------------------------------------------------------------
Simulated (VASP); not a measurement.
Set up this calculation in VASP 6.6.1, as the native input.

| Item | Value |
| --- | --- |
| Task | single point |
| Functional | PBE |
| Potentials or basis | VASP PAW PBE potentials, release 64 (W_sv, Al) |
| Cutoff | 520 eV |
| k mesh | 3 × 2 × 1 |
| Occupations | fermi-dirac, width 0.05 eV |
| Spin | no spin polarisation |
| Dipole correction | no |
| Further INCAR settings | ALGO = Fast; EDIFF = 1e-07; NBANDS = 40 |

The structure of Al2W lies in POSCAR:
------------------------------------------------------------

● **Task item**
The records above are to be transcribed exactly and completely.

● **Written solution**
Simulated (VASP); not a measurement.
Set up this calculation in VASP 6.6.1, as the native input.

| Item | Value |
| --- | --- |
| Task | single point |
| Functional | PBE |
| Potentials or basis | VASP PAW PBE potentials, release 64 (W_sv, Al) |
| Cutoff | 520 eV |
| k mesh | 3 × 2 × 1 |
| Occupations | fermi-dirac, width 0.05 eV |
| Spin | no spin polarisation |
| Dipole correction | no |
| Further INCAR settings | ALGO = Fast; EDIFF = 1e-07; NBANDS = 40 |

The structure of Al2W lies in POSCAR:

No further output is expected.